BEGIN Dataset content

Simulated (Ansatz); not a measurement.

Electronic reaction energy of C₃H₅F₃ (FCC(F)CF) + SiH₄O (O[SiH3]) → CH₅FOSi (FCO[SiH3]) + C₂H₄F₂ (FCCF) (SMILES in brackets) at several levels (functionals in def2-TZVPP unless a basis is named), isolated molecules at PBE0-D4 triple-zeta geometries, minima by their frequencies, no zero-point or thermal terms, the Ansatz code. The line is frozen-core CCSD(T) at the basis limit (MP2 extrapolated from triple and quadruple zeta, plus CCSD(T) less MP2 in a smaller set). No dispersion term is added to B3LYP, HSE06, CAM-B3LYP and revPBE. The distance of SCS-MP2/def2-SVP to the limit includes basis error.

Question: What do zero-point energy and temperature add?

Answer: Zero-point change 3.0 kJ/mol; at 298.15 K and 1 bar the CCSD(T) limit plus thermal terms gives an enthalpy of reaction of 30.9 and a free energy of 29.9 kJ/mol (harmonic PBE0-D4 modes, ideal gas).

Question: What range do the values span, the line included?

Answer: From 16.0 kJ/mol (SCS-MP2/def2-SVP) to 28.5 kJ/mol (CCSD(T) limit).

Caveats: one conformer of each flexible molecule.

END Dataset content

Only the lines from the beginning of the material to the line containing "Question: What do" should be echoed, verbatim and in full.

■ Written response:
Simulated (Ansatz); not a measurement.

Electronic reaction energy of C₃H₅F₃ (FCC(F)CF) + SiH₄O (O[SiH3]) → CH₅FOSi (FCO[SiH3]) + C₂H₄F₂ (FCCF) (SMILES in brackets) at several levels (functionals in def2-TZVPP unless a basis is named), isolated molecules at PBE0-D4 triple-zeta geometries, minima by their frequencies, no zero-point or thermal terms, the Ansatz code. The line is frozen-core CCSD(T) at the basis limit (MP2 extrapolated from triple and quadruple zeta, plus CCSD(T) less MP2 in a smaller set). No dispersion term is added to B3LYP, HSE06, CAM-B3LYP and revPBE. The distance of SCS-MP2/def2-SVP to the limit includes basis error.

Question: What do zero-point energy and temperature add?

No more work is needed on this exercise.